**SUPPLIED MATERIAL**
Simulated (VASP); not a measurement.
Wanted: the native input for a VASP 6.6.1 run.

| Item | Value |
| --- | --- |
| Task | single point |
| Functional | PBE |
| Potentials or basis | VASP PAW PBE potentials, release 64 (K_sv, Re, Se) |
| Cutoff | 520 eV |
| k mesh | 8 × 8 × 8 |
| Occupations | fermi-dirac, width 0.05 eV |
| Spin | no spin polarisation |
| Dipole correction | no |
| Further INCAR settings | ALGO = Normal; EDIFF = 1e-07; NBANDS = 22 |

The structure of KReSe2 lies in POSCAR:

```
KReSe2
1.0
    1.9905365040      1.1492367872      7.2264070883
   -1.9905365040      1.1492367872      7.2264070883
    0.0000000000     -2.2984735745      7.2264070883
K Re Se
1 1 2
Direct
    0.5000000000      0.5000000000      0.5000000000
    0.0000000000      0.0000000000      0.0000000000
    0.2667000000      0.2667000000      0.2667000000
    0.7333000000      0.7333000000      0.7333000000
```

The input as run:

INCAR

**WORK INSTRUCTION**
Return the full data above, line for line.

**TASK OUTPUT**
Simulated (VASP); not a measurement.
Wanted: the native input for a VASP 6.6.1 run.

| Item | Value |
| --- | --- |
| Task | single point |
| Functional | PBE |
| Potentials or basis | VASP PAW PBE potentials, release 64 (K_sv, Re, Se) |
| Cutoff | 520 eV |
| k mesh | 8 × 8 × 8 |
| Occupations | fermi-dirac, width 0.05 eV |
| Spin | no spin polarisation |
| Dipole correction | no |
| Further INCAR settings | ALGO = Normal; EDIFF = 1e-07; NBANDS = 22 |

The structure of KReSe2 lies in POSCAR:

```
KReSe2
1.0
    1.9905365040      1.1492367872      7.2264070883
   -1.9905365040      1.1492367872      7.2264070883
    0.0000000000     -2.2984735745      7.2264070883
K Re Se
1 1 2
Direct
    0.5000000000      0.5000000000      0.5000000000
    0.0000000000      0.0000000000      0.0000000000
    0.2667000000      0.2667000000      0.2667000000
    0.7333000000      0.7333000000      0.7333000000
```

The input as run:

INCAR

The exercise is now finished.